- _Dataset_
● ● ● ●

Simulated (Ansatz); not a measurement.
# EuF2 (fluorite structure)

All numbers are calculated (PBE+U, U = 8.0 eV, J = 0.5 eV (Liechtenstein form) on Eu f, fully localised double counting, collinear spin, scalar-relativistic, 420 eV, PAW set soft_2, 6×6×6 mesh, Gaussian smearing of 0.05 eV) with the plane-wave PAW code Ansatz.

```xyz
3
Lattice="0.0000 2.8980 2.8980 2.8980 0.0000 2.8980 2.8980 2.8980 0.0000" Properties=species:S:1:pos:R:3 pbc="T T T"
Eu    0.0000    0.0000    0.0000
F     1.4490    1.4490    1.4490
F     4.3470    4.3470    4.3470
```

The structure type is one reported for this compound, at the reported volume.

● ● ● ●

- _Assigned task_
Return the full listing, word for word.

- _Response box_
Simulated (Ansatz); not a measurement.
# EuF2 (fluorite structure)

All numbers are calculated (PBE+U, U = 8.0 eV, J = 0.5 eV (Liechtenstein form) on Eu f, fully localised double counting, collinear spin, scalar-relativistic, 420 eV, PAW set soft_2, 6×6×6 mesh, Gaussian smearing of 0.05 eV) with the plane-wave PAW code Ansatz.

```xyz
3
Lattice="0.0000 2.8980 2.8980 2.8980 0.0000 2.8980 2.8980 2.8980 0.0000" Properties=species:S:1:pos:R:3 pbc="T T T"
Eu    0.0000    0.0000    0.0000
F     1.4490    1.4490    1.4490
F     4.3470    4.3470    4.3470
```

The structure type is one reported for this compound, at the reported volume.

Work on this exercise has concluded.